REQUIRED ACTION:
Nothing in the records may be altered, so transcribe them exactly.

[DATA SHOWN]

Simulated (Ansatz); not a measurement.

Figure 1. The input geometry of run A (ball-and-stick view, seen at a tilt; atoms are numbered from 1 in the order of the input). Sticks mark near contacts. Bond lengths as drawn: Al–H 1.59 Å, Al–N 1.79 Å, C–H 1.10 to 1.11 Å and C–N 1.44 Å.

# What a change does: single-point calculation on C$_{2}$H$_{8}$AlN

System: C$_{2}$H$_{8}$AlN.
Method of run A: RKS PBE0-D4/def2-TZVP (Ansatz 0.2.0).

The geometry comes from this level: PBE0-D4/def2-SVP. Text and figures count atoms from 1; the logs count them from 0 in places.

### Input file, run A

[/DATA SHOWN]

TASK OUTPUT:
Simulated (Ansatz); not a measurement.

Figure 1. The input geometry of run A (ball-and-stick view, seen at a tilt; atoms are numbered from 1 in the order of the input). Sticks mark near contacts. Bond lengths as drawn: Al–H 1.59 Å, Al–N 1.79 Å, C–H 1.10 to 1.11 Å and C–N 1.44 Å.

# What a change does: single-point calculation on C$_{2}$H$_{8}$AlN

System: C$_{2}$H$_{8}$AlN.
Method of run A: RKS PBE0-D4/def2-TZVP (Ansatz 0.2.0).

The geometry comes from this level: PBE0-D4/def2-SVP. Text and figures count atoms from 1; the logs count them from 0 in places.

### Input file, run A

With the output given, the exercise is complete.